**SUPPLIED MATERIAL**

+---+

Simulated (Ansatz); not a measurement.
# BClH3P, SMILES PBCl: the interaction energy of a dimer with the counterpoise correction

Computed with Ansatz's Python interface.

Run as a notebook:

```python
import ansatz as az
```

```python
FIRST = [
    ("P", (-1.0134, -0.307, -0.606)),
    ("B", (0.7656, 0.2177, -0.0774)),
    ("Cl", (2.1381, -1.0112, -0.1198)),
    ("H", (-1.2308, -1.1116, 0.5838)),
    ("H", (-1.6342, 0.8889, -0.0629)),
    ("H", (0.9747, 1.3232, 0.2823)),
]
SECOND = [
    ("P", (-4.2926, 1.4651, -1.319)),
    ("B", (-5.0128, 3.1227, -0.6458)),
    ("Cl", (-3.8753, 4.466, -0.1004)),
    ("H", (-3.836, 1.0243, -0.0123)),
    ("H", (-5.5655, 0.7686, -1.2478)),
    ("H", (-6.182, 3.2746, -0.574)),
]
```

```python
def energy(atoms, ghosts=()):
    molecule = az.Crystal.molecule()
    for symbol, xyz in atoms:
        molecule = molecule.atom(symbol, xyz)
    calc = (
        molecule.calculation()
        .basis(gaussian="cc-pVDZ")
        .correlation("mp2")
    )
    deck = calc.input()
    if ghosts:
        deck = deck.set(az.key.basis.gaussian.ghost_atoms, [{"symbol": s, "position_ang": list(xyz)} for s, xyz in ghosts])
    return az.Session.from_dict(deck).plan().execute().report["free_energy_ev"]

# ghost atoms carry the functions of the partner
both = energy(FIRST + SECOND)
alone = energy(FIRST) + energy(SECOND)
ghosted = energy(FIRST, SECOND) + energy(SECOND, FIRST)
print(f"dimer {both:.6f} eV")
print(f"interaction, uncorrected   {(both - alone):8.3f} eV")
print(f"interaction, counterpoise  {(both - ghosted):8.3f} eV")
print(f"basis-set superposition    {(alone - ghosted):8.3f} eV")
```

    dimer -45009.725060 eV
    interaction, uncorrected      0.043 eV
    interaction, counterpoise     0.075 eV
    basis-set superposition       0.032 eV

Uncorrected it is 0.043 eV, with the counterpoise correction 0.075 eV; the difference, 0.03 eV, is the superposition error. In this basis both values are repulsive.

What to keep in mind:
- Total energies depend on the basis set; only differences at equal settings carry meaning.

+---+

**ACTIVITY**
Each line from the top of the records above through the line containing "What to keep" needs to be transcribed exactly, and no line after it.

**RESPONSE**
Simulated (Ansatz); not a measurement.
# BClH3P, SMILES PBCl: the interaction energy of a dimer with the counterpoise correction

Computed with Ansatz's Python interface.

Run as a notebook:

```python
import ansatz as az
```

```python
FIRST = [
    ("P", (-1.0134, -0.307, -0.606)),
    ("B", (0.7656, 0.2177, -0.0774)),
    ("Cl", (2.1381, -1.0112, -0.1198)),
    ("H", (-1.2308, -1.1116, 0.5838)),
    ("H", (-1.6342, 0.8889, -0.0629)),
    ("H", (0.9747, 1.3232, 0.2823)),
]
SECOND = [
    ("P", (-4.2926, 1.4651, -1.319)),
    ("B", (-5.0128, 3.1227, -0.6458)),
    ("Cl", (-3.8753, 4.466, -0.1004)),
    ("H", (-3.836, 1.0243, -0.0123)),
    ("H", (-5.5655, 0.7686, -1.2478)),
    ("H", (-6.182, 3.2746, -0.574)),
]
```

```python
def energy(atoms, ghosts=()):
    molecule = az.Crystal.molecule()
    for symbol, xyz in atoms:
        molecule = molecule.atom(symbol, xyz)
    calc = (
        molecule.calculation()
        .basis(gaussian="cc-pVDZ")
        .correlation("mp2")
    )
    deck = calc.input()
    if ghosts:
        deck = deck.set(az.key.basis.gaussian.ghost_atoms, [{"symbol": s, "position_ang": list(xyz)} for s, xyz in ghosts])
    return az.Session.from_dict(deck).plan().execute().report["free_energy_ev"]

# ghost atoms carry the functions of the partner
both = energy(FIRST + SECOND)
alone = energy(FIRST) + energy(SECOND)
ghosted = energy(FIRST, SECOND) + energy(SECOND, FIRST)
print(f"dimer {both:.6f} eV")
print(f"interaction, uncorrected   {(both - alone):8.3f} eV")
print(f"interaction, counterpoise  {(both - ghosted):8.3f} eV")
print(f"basis-set superposition    {(alone - ghosted):8.3f} eV")
```

    dimer -45009.725060 eV
    interaction, uncorrected      0.043 eV
    interaction, counterpoise     0.075 eV
    basis-set superposition       0.032 eV

Uncorrected it is 0.043 eV, with the counterpoise correction 0.075 eV; the difference, 0.03 eV, is the superposition error. In this basis both values are repulsive.

What to keep in mind:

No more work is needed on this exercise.